## Exercise
Extract the listing in its entirety, keeping each line identical to the original.

## Dataset entries
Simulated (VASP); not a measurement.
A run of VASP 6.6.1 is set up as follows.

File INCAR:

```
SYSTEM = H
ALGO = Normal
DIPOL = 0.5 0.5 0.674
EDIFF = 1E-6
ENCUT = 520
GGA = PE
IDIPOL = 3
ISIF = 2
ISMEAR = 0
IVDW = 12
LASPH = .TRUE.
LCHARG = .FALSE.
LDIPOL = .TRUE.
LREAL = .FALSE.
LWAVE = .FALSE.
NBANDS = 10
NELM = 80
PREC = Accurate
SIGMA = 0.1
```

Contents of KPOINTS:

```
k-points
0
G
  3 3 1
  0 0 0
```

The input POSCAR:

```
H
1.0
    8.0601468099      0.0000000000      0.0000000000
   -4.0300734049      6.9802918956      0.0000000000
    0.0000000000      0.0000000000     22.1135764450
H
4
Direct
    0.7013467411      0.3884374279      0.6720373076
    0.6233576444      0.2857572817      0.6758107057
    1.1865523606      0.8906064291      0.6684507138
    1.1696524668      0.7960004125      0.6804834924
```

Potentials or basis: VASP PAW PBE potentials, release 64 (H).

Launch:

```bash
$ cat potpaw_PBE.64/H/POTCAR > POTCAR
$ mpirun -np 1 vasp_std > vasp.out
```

## Answer area
Simulated (VASP); not a measurement.
A run of VASP 6.6.1 is set up as follows.

File INCAR:

```
SYSTEM = H
ALGO = Normal
DIPOL = 0.5 0.5 0.674
EDIFF = 1E-6
ENCUT = 520
GGA = PE
IDIPOL = 3
ISIF = 2
ISMEAR = 0
IVDW = 12
LASPH = .TRUE.
LCHARG = .FALSE.
LDIPOL = .TRUE.
LREAL = .FALSE.
LWAVE = .FALSE.
NBANDS = 10
NELM = 80
PREC = Accurate
SIGMA = 0.1
```

Contents of KPOINTS:

```
k-points
0
G
  3 3 1
  0 0 0
```

The input POSCAR:

```
H
1.0
    8.0601468099      0.0000000000      0.0000000000
   -4.0300734049      6.9802918956      0.0000000000
    0.0000000000      0.0000000000     22.1135764450
H
4
Direct
    0.7013467411      0.3884374279      0.6720373076
    0.6233576444      0.2857572817      0.6758107057
    1.1865523606      0.8906064291      0.6684507138
    1.1696524668      0.7960004125      0.6804834924
```

Potentials or basis: VASP PAW PBE potentials, release 64 (H).

Launch:

```bash
$ cat potpaw_PBE.64/H/POTCAR > POTCAR
$ mpirun -np 1 vasp_std > vasp.out
```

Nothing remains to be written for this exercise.